-- DATA RECORDS follows --
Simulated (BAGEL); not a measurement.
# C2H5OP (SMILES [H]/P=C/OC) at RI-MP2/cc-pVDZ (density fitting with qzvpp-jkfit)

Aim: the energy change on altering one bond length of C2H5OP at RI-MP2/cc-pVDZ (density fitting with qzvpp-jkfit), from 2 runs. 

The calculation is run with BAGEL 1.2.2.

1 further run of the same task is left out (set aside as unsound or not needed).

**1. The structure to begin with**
-- DATA RECORDS concluded --

▸ **ASSIGNMENT**
Write out the records above exactly as given.

▸ **YOUR RESPONSE**
Simulated (BAGEL); not a measurement.
# C2H5OP (SMILES [H]/P=C/OC) at RI-MP2/cc-pVDZ (density fitting with qzvpp-jkfit)

Aim: the energy change on altering one bond length of C2H5OP at RI-MP2/cc-pVDZ (density fitting with qzvpp-jkfit), from 2 runs. 

The calculation is run with BAGEL 1.2.2.

1 further run of the same task is left out (set aside as unsound or not needed).

**1. The structure to begin with**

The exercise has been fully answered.